§ Work instruction
Print the material underneath in full, keeping every line exactly as it is.

§ Data extract
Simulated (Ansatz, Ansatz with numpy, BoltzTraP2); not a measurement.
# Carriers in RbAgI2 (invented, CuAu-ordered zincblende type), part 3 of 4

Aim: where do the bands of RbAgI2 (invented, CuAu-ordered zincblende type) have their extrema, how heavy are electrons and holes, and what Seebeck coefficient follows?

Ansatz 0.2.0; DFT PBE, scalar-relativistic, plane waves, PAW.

§ Answer area
Simulated (Ansatz, Ansatz with numpy, BoltzTraP2); not a measurement.
# Carriers in RbAgI2 (invented, CuAu-ordered zincblende type), part 3 of 4

Aim: where do the bands of RbAgI2 (invented, CuAu-ordered zincblende type) have their extrema, how heavy are electrons and holes, and what Seebeck coefficient follows?

Ansatz 0.2.0; DFT PBE, scalar-relativistic, plane waves, PAW.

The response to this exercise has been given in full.